Each line of the data below must be reproduced without any change.

» Supplied entries:
▼▼▼

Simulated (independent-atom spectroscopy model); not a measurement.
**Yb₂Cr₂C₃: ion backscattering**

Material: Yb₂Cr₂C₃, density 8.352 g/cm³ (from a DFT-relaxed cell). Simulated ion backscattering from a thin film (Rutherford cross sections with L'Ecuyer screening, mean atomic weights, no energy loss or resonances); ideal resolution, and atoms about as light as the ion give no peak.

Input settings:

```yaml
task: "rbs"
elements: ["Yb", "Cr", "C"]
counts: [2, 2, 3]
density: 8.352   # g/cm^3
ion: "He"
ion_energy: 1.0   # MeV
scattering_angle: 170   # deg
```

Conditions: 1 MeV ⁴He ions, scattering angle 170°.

▲▲▲

» Exercise result:
Simulated (independent-atom spectroscopy model); not a measurement.
**Yb₂Cr₂C₃: ion backscattering**

Material: Yb₂Cr₂C₃, density 8.352 g/cm³ (from a DFT-relaxed cell). Simulated ion backscattering from a thin film (Rutherford cross sections with L'Ecuyer screening, mean atomic weights, no energy loss or resonances); ideal resolution, and atoms about as light as the ion give no peak.

Input settings:

```yaml
task: "rbs"
elements: ["Yb", "Cr", "C"]
counts: [2, 2, 3]
density: 8.352   # g/cm^3
ion: "He"
ion_energy: 1.0   # MeV
scattering_angle: 170   # deg
```

Conditions: 1 MeV ⁴He ions, scattering angle 170°.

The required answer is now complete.